• **Material provided**
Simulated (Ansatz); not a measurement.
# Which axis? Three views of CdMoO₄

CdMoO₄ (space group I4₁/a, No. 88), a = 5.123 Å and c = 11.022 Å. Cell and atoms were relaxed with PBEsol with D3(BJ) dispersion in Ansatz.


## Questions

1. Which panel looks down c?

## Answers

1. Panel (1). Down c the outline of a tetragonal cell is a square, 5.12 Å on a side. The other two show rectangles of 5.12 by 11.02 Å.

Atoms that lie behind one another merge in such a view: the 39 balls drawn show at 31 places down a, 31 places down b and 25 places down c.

• **Assignment**
Quote exactly the first line of the entries and every line after it, stopping with the line that contains "1. Panel (1).".

• **Answer area**
Simulated (Ansatz); not a measurement.
# Which axis? Three views of CdMoO₄

CdMoO₄ (space group I4₁/a, No. 88), a = 5.123 Å and c = 11.022 Å. Cell and atoms were relaxed with PBEsol with D3(BJ) dispersion in Ansatz.


## Questions

1. Which panel looks down c?

## Answers

1. Panel (1). Down c the outline of a tetragonal cell is a square, 5.12 Å on a side. The other two show rectangles of 5.12 by 11.02 Å.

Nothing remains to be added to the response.